▶ **Source material**:
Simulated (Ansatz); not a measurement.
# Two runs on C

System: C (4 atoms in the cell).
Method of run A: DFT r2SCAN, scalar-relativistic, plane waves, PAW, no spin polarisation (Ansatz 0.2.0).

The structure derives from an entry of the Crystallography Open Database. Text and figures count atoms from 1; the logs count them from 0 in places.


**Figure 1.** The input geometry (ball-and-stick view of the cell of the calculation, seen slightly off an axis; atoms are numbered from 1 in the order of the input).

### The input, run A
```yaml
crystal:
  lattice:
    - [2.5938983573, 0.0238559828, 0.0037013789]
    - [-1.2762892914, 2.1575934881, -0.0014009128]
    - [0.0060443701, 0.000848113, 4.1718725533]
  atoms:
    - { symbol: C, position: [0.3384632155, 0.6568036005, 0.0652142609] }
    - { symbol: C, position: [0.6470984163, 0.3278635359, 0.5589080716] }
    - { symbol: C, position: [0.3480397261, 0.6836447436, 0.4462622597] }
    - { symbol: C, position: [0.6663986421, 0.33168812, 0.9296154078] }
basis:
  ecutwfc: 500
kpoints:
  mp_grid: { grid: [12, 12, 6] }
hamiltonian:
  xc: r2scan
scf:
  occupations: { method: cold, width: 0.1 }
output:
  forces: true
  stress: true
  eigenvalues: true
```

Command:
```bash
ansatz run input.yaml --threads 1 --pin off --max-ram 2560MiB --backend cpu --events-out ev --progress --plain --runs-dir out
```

▶ **Activity**: All of the data shown above must be copied exactly.

▶ **Task solution**:
Simulated (Ansatz); not a measurement.
# Two runs on C

System: C (4 atoms in the cell).
Method of run A: DFT r2SCAN, scalar-relativistic, plane waves, PAW, no spin polarisation (Ansatz 0.2.0).

The structure derives from an entry of the Crystallography Open Database. Text and figures count atoms from 1; the logs count them from 0 in places.


**Figure 1.** The input geometry (ball-and-stick view of the cell of the calculation, seen slightly off an axis; atoms are numbered from 1 in the order of the input).

### The input, run A
```yaml
crystal:
  lattice:
    - [2.5938983573, 0.0238559828, 0.0037013789]
    - [-1.2762892914, 2.1575934881, -0.0014009128]
    - [0.0060443701, 0.000848113, 4.1718725533]
  atoms:
    - { symbol: C, position: [0.3384632155, 0.6568036005, 0.0652142609] }
    - { symbol: C, position: [0.6470984163, 0.3278635359, 0.5589080716] }
    - { symbol: C, position: [0.3480397261, 0.6836447436, 0.4462622597] }
    - { symbol: C, position: [0.6663986421, 0.33168812, 0.9296154078] }
basis:
  ecutwfc: 500
kpoints:
  mp_grid: { grid: [12, 12, 6] }
hamiltonian:
  xc: r2scan
scf:
  occupations: { method: cold, width: 0.1 }
output:
  forces: true
  stress: true
  eigenvalues: true
```

Command:
```bash
ansatz run input.yaml --threads 1 --pin off --max-ram 2560MiB --backend cpu --events-out ev --progress --plain --runs-dir out
```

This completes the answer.